Retype verbatim the lines of the listing, from the very first through the line with "does Ansatz return?".

────────────────────

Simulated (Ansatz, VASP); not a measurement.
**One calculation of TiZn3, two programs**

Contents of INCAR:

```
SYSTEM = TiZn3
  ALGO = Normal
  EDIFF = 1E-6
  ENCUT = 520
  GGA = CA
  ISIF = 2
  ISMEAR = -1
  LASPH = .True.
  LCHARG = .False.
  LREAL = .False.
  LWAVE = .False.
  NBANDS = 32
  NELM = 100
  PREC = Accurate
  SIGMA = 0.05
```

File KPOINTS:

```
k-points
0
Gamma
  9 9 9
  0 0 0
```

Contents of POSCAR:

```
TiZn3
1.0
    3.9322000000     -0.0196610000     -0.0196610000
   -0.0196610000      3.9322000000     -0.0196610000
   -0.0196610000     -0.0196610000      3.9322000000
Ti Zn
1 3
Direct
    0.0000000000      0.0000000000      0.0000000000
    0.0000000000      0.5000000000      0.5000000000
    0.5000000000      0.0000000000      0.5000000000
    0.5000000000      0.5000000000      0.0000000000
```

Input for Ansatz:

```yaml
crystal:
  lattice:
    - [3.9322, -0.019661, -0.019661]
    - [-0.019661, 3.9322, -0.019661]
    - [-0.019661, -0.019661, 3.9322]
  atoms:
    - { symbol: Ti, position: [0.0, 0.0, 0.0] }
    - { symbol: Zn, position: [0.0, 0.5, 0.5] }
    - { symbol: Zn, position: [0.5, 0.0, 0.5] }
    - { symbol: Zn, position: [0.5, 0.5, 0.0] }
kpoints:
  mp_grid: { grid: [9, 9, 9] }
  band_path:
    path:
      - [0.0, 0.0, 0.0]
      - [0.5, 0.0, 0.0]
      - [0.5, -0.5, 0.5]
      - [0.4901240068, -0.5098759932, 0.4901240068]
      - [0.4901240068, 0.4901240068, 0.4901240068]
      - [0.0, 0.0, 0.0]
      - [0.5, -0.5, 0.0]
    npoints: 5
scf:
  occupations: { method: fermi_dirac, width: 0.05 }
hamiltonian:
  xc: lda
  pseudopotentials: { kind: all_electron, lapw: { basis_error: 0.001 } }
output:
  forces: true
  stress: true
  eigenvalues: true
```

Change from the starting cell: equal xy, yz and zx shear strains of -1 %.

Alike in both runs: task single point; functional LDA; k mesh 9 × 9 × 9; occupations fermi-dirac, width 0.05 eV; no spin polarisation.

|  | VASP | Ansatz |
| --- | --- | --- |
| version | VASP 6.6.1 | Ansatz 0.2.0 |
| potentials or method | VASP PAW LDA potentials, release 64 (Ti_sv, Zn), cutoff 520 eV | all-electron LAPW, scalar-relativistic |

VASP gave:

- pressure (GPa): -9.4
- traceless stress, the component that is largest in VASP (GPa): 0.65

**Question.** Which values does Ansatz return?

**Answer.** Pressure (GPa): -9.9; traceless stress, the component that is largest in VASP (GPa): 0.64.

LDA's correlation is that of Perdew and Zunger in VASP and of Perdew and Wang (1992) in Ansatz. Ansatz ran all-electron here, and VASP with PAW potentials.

────────────────────

Written response -
Simulated (Ansatz, VASP); not a measurement.
**One calculation of TiZn3, two programs**

Contents of INCAR:

```
SYSTEM = TiZn3
  ALGO = Normal
  EDIFF = 1E-6
  ENCUT = 520
  GGA = CA
  ISIF = 2
  ISMEAR = -1
  LASPH = .True.
  LCHARG = .False.
  LREAL = .False.
  LWAVE = .False.
  NBANDS = 32
  NELM = 100
  PREC = Accurate
  SIGMA = 0.05
```

File KPOINTS:

```
k-points
0
Gamma
  9 9 9
  0 0 0
```

Contents of POSCAR:

```
TiZn3
1.0
    3.9322000000     -0.0196610000     -0.0196610000
   -0.0196610000      3.9322000000     -0.0196610000
   -0.0196610000     -0.0196610000      3.9322000000
Ti Zn
1 3
Direct
    0.0000000000      0.0000000000      0.0000000000
    0.0000000000      0.5000000000      0.5000000000
    0.5000000000      0.0000000000      0.5000000000
    0.5000000000      0.5000000000      0.0000000000
```

Input for Ansatz:

```yaml
crystal:
  lattice:
    - [3.9322, -0.019661, -0.019661]
    - [-0.019661, 3.9322, -0.019661]
    - [-0.019661, -0.019661, 3.9322]
  atoms:
    - { symbol: Ti, position: [0.0, 0.0, 0.0] }
    - { symbol: Zn, position: [0.0, 0.5, 0.5] }
    - { symbol: Zn, position: [0.5, 0.0, 0.5] }
    - { symbol: Zn, position: [0.5, 0.5, 0.0] }
kpoints:
  mp_grid: { grid: [9, 9, 9] }
  band_path:
    path:
      - [0.0, 0.0, 0.0]
      - [0.5, 0.0, 0.0]
      - [0.5, -0.5, 0.5]
      - [0.4901240068, -0.5098759932, 0.4901240068]
      - [0.4901240068, 0.4901240068, 0.4901240068]
      - [0.0, 0.0, 0.0]
      - [0.5, -0.5, 0.0]
    npoints: 5
scf:
  occupations: { method: fermi_dirac, width: 0.05 }
hamiltonian:
  xc: lda
  pseudopotentials: { kind: all_electron, lapw: { basis_error: 0.001 } }
output:
  forces: true
  stress: true
  eigenvalues: true
```

Change from the starting cell: equal xy, yz and zx shear strains of -1 %.

Alike in both runs: task single point; functional LDA; k mesh 9 × 9 × 9; occupations fermi-dirac, width 0.05 eV; no spin polarisation.

|  | VASP | Ansatz |
| --- | --- | --- |
| version | VASP 6.6.1 | Ansatz 0.2.0 |
| potentials or method | VASP PAW LDA potentials, release 64 (Ti_sv, Zn), cutoff 520 eV | all-electron LAPW, scalar-relativistic |

VASP gave:

- pressure (GPa): -9.4
- traceless stress, the component that is largest in VASP (GPa): 0.65

**Question.** Which values does Ansatz return?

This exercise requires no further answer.